● **EXERCISE**: For this exercise, print all of the data exactly as given.

● **EXTRACTED ENTRIES**:
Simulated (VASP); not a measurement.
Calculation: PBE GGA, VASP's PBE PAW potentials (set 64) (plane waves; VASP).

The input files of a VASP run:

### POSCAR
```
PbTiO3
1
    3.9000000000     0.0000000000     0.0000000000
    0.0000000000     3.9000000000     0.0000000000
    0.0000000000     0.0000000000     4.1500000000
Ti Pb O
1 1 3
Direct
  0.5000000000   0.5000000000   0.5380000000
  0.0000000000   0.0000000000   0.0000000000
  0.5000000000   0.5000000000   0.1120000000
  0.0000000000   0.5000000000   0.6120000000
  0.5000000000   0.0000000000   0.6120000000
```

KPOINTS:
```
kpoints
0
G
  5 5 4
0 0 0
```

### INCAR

● **WORKED SOLUTION**:
Simulated (VASP); not a measurement.
Calculation: PBE GGA, VASP's PBE PAW potentials (set 64) (plane waves; VASP).

The input files of a VASP run:

### POSCAR
```
PbTiO3
1
    3.9000000000     0.0000000000     0.0000000000
    0.0000000000     3.9000000000     0.0000000000
    0.0000000000     0.0000000000     4.1500000000
Ti Pb O
1 1 3
Direct
  0.5000000000   0.5000000000   0.5380000000
  0.0000000000   0.0000000000   0.0000000000
  0.5000000000   0.5000000000   0.1120000000
  0.0000000000   0.5000000000   0.6120000000
  0.5000000000   0.0000000000   0.6120000000
```

KPOINTS:
```
kpoints
0
G
  5 5 4
0 0 0
```

### INCAR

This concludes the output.